#### Data listing
————

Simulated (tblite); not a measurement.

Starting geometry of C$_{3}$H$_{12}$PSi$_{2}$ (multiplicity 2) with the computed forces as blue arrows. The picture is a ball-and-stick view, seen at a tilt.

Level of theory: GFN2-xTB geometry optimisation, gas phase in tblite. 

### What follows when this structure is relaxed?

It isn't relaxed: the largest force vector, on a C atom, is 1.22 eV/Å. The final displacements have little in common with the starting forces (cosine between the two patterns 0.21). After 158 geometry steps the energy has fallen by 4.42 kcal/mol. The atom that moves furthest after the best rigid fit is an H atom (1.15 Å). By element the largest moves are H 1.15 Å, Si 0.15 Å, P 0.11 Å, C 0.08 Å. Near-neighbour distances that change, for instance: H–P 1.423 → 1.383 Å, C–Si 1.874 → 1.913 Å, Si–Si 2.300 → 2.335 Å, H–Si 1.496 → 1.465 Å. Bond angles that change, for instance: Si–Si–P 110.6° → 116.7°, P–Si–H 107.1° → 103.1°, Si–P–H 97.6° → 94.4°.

————

#### Brief
Lines wanted from the listing above: the line with "Starting geometry of" up to and including the line with "### What follows". Please write them out exactly, adding nothing else.

#### Your response
Starting geometry of C$_{3}$H$_{12}$PSi$_{2}$ (multiplicity 2) with the computed forces as blue arrows. The picture is a ball-and-stick view, seen at a tilt.

Level of theory: GFN2-xTB geometry optimisation, gas phase in tblite. 

### What follows when this structure is relaxed?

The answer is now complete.